TASK ITEM
Give the data again in its entirety, exactly as provided.

..........

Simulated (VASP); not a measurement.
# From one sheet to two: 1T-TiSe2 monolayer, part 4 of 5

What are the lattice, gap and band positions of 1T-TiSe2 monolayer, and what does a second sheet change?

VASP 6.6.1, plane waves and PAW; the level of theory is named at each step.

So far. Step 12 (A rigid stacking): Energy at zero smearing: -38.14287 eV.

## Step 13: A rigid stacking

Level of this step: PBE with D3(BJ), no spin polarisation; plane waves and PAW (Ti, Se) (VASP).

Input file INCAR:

..........

YOUR SOLUTION
Simulated (VASP); not a measurement.
# From one sheet to two: 1T-TiSe2 monolayer, part 4 of 5

What are the lattice, gap and band positions of 1T-TiSe2 monolayer, and what does a second sheet change?

VASP 6.6.1, plane waves and PAW; the level of theory is named at each step.

So far. Step 12 (A rigid stacking): Energy at zero smearing: -38.14287 eV.

## Step 13: A rigid stacking

Level of this step: PBE with D3(BJ), no spin polarisation; plane waves and PAW (Ti, Se) (VASP).

Input file INCAR:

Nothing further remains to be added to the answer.